DATASET CONTENT:
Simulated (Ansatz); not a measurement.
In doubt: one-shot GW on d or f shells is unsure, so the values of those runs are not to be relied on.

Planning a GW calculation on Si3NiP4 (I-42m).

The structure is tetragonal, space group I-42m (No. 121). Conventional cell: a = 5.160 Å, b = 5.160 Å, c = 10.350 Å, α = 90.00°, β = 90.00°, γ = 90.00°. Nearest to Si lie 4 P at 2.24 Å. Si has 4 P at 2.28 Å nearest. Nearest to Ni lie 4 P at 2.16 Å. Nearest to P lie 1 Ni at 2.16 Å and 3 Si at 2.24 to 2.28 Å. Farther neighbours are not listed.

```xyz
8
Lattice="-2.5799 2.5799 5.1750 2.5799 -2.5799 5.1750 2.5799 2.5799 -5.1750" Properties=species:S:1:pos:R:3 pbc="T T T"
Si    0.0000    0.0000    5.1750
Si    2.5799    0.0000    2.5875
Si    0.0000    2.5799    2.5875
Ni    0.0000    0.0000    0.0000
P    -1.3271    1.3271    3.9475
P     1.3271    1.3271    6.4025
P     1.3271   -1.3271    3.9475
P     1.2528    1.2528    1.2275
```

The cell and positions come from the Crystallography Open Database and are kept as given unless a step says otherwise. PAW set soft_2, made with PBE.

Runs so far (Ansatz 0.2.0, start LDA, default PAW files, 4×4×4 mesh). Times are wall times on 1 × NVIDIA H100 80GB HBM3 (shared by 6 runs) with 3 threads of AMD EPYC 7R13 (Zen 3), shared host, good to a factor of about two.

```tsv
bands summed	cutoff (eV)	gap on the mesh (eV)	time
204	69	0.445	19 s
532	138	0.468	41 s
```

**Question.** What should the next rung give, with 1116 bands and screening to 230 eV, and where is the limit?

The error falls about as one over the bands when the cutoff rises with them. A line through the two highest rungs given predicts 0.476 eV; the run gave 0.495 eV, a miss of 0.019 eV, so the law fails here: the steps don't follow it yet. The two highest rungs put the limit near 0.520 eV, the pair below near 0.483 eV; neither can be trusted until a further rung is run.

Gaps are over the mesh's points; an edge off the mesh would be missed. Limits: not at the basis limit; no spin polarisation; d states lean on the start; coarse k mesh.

WORK INSTRUCTION: Transcribe the entries above word for word, from the first line through the line containing "is the limit?", and nothing else.

TASK OUTPUT:
Simulated (Ansatz); not a measurement.
In doubt: one-shot GW on d or f shells is unsure, so the values of those runs are not to be relied on.

Planning a GW calculation on Si3NiP4 (I-42m).

The structure is tetragonal, space group I-42m (No. 121). Conventional cell: a = 5.160 Å, b = 5.160 Å, c = 10.350 Å, α = 90.00°, β = 90.00°, γ = 90.00°. Nearest to Si lie 4 P at 2.24 Å. Si has 4 P at 2.28 Å nearest. Nearest to Ni lie 4 P at 2.16 Å. Nearest to P lie 1 Ni at 2.16 Å and 3 Si at 2.24 to 2.28 Å. Farther neighbours are not listed.

```xyz
8
Lattice="-2.5799 2.5799 5.1750 2.5799 -2.5799 5.1750 2.5799 2.5799 -5.1750" Properties=species:S:1:pos:R:3 pbc="T T T"
Si    0.0000    0.0000    5.1750
Si    2.5799    0.0000    2.5875
Si    0.0000    2.5799    2.5875
Ni    0.0000    0.0000    0.0000
P    -1.3271    1.3271    3.9475
P     1.3271    1.3271    6.4025
P     1.3271   -1.3271    3.9475
P     1.2528    1.2528    1.2275
```

The cell and positions come from the Crystallography Open Database and are kept as given unless a step says otherwise. PAW set soft_2, made with PBE.

Runs so far (Ansatz 0.2.0, start LDA, default PAW files, 4×4×4 mesh). Times are wall times on 1 × NVIDIA H100 80GB HBM3 (shared by 6 runs) with 3 threads of AMD EPYC 7R13 (Zen 3), shared host, good to a factor of about two.

```tsv
bands summed	cutoff (eV)	gap on the mesh (eV)	time
204	69	0.445	19 s
532	138	0.468	41 s
```

**Question.** What should the next rung give, with 1116 bands and screening to 230 eV, and where is the limit?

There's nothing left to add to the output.